Data extracts:
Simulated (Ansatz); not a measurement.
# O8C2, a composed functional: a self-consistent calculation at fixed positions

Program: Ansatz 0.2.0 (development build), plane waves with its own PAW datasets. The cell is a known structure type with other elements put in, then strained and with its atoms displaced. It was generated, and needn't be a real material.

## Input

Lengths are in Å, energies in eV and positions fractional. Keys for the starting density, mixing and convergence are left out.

Work instruction: What you write must be the entries restated word for word, from the opening line through the one holding "# O8C2, a composed", with nothing else.

Response area:
Simulated (Ansatz); not a measurement.
# O8C2, a composed functional: a self-consistent calculation at fixed positions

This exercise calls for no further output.